WORK INSTRUCTION: Beginning with the very first line, please reproduce the entries exactly through the line containing "Problem. What is".

::: MATERIAL PROVIDED :::

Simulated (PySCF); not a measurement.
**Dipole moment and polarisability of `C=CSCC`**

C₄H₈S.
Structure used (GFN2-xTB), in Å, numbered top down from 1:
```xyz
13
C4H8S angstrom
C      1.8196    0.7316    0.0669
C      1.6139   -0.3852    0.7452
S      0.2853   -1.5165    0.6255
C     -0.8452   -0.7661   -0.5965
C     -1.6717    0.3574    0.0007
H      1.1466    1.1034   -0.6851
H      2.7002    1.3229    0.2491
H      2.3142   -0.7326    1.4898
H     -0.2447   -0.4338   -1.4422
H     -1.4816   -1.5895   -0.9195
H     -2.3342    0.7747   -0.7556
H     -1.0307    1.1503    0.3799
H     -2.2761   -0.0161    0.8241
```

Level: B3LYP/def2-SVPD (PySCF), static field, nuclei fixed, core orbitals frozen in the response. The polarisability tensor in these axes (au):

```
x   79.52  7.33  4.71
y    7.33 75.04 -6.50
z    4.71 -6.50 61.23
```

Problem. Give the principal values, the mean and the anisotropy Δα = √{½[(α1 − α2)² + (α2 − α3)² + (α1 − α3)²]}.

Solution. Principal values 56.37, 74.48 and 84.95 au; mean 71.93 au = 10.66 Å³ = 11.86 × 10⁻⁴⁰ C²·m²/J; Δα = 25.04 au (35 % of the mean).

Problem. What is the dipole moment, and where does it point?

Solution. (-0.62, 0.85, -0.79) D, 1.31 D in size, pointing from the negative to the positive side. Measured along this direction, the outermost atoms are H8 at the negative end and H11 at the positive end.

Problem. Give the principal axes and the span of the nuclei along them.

:::

EXERCISE ANSWER:
Simulated (PySCF); not a measurement.
**Dipole moment and polarisability of `C=CSCC`**

C₄H₈S.
Structure used (GFN2-xTB), in Å, numbered top down from 1:
```xyz
13
C4H8S angstrom
C      1.8196    0.7316    0.0669
C      1.6139   -0.3852    0.7452
S      0.2853   -1.5165    0.6255
C     -0.8452   -0.7661   -0.5965
C     -1.6717    0.3574    0.0007
H      1.1466    1.1034   -0.6851
H      2.7002    1.3229    0.2491
H      2.3142   -0.7326    1.4898
H     -0.2447   -0.4338   -1.4422
H     -1.4816   -1.5895   -0.9195
H     -2.3342    0.7747   -0.7556
H     -1.0307    1.1503    0.3799
H     -2.2761   -0.0161    0.8241
```

Level: B3LYP/def2-SVPD (PySCF), static field, nuclei fixed, core orbitals frozen in the response. The polarisability tensor in these axes (au):

```
x   79.52  7.33  4.71
y    7.33 75.04 -6.50
z    4.71 -6.50 61.23
```

Problem. Give the principal values, the mean and the anisotropy Δα = √{½[(α1 − α2)² + (α2 − α3)² + (α1 − α3)²]}.

Solution. Principal values 56.37, 74.48 and 84.95 au; mean 71.93 au = 10.66 Å³ = 11.86 × 10⁻⁴⁰ C²·m²/J; Δα = 25.04 au (35 % of the mean).

Problem. What is the dipole moment, and where does it point?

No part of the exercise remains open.